* **Assignment**
Write the listing below out again exactly, though only as far as the line with "Isomers of C4H11N.", which is included.

* **Data excerpts**
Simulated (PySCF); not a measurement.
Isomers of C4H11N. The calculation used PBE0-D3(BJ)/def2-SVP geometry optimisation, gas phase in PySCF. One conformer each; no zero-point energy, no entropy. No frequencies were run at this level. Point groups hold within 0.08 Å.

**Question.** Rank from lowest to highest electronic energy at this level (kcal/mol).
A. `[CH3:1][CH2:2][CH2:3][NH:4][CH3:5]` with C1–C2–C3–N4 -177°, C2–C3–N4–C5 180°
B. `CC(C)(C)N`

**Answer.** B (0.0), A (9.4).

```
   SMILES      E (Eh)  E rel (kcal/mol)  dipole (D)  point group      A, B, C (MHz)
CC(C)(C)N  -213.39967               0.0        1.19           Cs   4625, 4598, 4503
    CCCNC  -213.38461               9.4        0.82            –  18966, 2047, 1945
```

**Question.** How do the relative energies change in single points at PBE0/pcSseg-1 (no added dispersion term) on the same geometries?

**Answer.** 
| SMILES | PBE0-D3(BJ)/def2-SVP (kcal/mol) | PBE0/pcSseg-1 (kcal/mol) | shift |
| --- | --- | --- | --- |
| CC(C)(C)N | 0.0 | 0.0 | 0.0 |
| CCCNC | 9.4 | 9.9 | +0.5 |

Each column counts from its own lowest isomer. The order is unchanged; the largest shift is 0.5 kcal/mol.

* **Result**
Simulated (PySCF); not a measurement.
Isomers of C4H11N. The calculation used PBE0-D3(BJ)/def2-SVP geometry optimisation, gas phase in PySCF. One conformer each; no zero-point energy, no entropy. No frequencies were run at this level. Point groups hold within 0.08 Å.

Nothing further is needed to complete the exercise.